WORK ORDER: Word for word, repeat each record that follows.

INFORMATION:
· · · · · · ·
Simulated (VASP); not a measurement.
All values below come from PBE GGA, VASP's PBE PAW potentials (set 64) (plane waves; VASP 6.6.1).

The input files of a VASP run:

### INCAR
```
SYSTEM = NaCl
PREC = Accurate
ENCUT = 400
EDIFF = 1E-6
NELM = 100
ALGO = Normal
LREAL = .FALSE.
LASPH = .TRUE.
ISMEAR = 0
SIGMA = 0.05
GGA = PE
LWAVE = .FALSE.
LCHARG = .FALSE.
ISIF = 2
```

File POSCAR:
· · · · · · ·

TASK OUTPUT:
Simulated (VASP); not a measurement.
All values below come from PBE GGA, VASP's PBE PAW potentials (set 64) (plane waves; VASP 6.6.1).

The input files of a VASP run:

### INCAR
```
SYSTEM = NaCl
PREC = Accurate
ENCUT = 400
EDIFF = 1E-6
NELM = 100
ALGO = Normal
LREAL = .FALSE.
LASPH = .TRUE.
ISMEAR = 0
SIGMA = 0.05
GGA = PE
LWAVE = .FALSE.
LCHARG = .FALSE.
ISIF = 2
```

File POSCAR:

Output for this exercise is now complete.